————
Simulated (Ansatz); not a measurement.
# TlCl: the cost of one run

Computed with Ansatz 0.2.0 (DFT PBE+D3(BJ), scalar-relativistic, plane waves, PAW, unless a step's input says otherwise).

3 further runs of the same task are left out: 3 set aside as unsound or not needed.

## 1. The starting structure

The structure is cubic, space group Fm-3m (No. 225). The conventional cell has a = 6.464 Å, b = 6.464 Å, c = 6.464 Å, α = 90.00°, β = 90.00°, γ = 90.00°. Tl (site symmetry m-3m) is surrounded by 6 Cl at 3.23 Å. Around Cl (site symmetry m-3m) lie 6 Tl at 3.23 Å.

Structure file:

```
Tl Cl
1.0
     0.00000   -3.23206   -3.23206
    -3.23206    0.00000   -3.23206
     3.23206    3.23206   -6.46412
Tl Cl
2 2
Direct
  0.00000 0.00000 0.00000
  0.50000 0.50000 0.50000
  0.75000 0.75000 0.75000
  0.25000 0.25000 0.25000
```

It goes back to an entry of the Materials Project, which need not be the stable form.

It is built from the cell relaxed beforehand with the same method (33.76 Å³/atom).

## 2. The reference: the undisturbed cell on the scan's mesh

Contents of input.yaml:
————

BRIEF: For the lines above, output exactly those from the line containing "The structure is" through the line containing "It goes back", and skip the others.

EXERCISE RESULT:
The structure is cubic, space group Fm-3m (No. 225). The conventional cell has a = 6.464 Å, b = 6.464 Å, c = 6.464 Å, α = 90.00°, β = 90.00°, γ = 90.00°. Tl (site symmetry m-3m) is surrounded by 6 Cl at 3.23 Å. Around Cl (site symmetry m-3m) lie 6 Tl at 3.23 Å.

Structure file:

```
Tl Cl
1.0
     0.00000   -3.23206   -3.23206
    -3.23206    0.00000   -3.23206
     3.23206    3.23206   -6.46412
Tl Cl
2 2
Direct
  0.00000 0.00000 0.00000
  0.50000 0.50000 0.50000
  0.75000 0.75000 0.75000
  0.25000 0.25000 0.25000
```

It goes back to an entry of the Materials Project, which need not be the stable form.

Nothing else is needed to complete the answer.